§ **Task item**
All entries must be transcribed without a single difference.

============
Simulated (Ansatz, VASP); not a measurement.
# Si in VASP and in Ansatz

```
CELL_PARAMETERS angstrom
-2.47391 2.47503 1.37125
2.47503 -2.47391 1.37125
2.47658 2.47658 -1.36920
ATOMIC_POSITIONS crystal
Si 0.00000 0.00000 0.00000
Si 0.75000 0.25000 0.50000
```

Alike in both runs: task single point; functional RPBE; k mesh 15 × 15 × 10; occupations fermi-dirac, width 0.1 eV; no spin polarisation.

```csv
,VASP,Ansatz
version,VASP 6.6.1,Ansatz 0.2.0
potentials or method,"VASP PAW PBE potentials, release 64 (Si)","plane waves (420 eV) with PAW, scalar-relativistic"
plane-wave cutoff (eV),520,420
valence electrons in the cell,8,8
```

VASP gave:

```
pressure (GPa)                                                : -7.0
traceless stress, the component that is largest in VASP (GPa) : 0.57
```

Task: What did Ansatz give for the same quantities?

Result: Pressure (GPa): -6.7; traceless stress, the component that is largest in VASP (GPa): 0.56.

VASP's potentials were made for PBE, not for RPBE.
============

§ **Response**
Simulated (Ansatz, VASP); not a measurement.
# Si in VASP and in Ansatz

```
CELL_PARAMETERS angstrom
-2.47391 2.47503 1.37125
2.47503 -2.47391 1.37125
2.47658 2.47658 -1.36920
ATOMIC_POSITIONS crystal
Si 0.00000 0.00000 0.00000
Si 0.75000 0.25000 0.50000
```

Alike in both runs: task single point; functional RPBE; k mesh 15 × 15 × 10; occupations fermi-dirac, width 0.1 eV; no spin polarisation.

```csv
,VASP,Ansatz
version,VASP 6.6.1,Ansatz 0.2.0
potentials or method,"VASP PAW PBE potentials, release 64 (Si)","plane waves (420 eV) with PAW, scalar-relativistic"
plane-wave cutoff (eV),520,420
valence electrons in the cell,8,8
```

VASP gave:

```
pressure (GPa)                                                : -7.0
traceless stress, the component that is largest in VASP (GPa) : 0.57
```

Task: What did Ansatz give for the same quantities?

Result: Pressure (GPa): -6.7; traceless stress, the component that is largest in VASP (GPa): 0.56.

VASP's potentials were made for PBE, not for RPBE.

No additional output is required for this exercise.